## [ACTION ITEM]
Write down exactly the lines of the records below, beginning with the first and ending with the line that includes "VASP 6.6.1; PBE".

## [THE DATA]
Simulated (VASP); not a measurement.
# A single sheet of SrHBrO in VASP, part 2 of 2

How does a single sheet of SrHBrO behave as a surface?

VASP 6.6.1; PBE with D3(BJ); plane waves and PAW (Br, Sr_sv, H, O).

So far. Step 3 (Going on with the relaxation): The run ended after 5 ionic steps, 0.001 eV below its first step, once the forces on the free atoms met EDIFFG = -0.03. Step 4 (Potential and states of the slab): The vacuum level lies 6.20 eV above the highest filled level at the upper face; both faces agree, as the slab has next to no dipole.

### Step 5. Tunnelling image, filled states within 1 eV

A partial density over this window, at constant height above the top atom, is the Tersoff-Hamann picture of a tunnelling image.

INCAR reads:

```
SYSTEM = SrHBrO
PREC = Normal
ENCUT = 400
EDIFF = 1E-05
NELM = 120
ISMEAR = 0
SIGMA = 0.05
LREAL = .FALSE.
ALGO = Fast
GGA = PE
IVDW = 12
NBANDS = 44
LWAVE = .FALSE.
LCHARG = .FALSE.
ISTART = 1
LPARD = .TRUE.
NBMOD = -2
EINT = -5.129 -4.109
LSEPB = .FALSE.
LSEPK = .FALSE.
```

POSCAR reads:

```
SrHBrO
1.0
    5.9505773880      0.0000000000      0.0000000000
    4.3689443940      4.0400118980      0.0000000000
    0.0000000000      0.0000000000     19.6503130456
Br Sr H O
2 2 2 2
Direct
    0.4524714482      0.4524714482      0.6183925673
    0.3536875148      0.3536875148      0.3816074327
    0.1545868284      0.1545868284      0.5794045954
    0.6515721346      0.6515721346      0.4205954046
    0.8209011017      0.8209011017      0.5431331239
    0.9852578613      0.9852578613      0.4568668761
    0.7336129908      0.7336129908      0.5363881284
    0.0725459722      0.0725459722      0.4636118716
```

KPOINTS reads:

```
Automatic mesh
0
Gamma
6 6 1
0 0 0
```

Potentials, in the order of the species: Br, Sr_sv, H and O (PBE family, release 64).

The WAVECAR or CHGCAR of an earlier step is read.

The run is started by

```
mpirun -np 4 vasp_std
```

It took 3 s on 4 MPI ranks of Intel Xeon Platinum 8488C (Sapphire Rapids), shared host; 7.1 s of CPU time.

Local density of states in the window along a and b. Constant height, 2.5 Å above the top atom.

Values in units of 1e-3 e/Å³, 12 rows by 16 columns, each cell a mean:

## [EXERCISE OUTPUT]
Simulated (VASP); not a measurement.
# A single sheet of SrHBrO in VASP, part 2 of 2

How does a single sheet of SrHBrO behave as a surface?

VASP 6.6.1; PBE with D3(BJ); plane waves and PAW (Br, Sr_sv, H, O).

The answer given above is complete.